Available data

^^^^^^^^^^^^^^^^

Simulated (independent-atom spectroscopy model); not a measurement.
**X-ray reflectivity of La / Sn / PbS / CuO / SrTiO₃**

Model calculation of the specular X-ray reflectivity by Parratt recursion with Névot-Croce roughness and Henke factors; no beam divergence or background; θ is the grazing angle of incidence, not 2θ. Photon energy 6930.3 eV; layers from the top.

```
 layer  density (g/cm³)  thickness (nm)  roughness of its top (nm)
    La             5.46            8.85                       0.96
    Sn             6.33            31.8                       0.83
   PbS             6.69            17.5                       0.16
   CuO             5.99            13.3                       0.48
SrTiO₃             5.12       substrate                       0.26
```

^^^^^^^^^^^^^^^^

Activity
Take each record above and return it verbatim.

Response area
Simulated (independent-atom spectroscopy model); not a measurement.
**X-ray reflectivity of La / Sn / PbS / CuO / SrTiO₃**

Model calculation of the specular X-ray reflectivity by Parratt recursion with Névot-Croce roughness and Henke factors; no beam divergence or background; θ is the grazing angle of incidence, not 2θ. Photon energy 6930.3 eV; layers from the top.

```
 layer  density (g/cm³)  thickness (nm)  roughness of its top (nm)
    La             5.46            8.85                       0.96
    Sn             6.33            31.8                       0.83
   PbS             6.69            17.5                       0.16
   CuO             5.99            13.3                       0.48
SrTiO₃             5.12       substrate                       0.26
```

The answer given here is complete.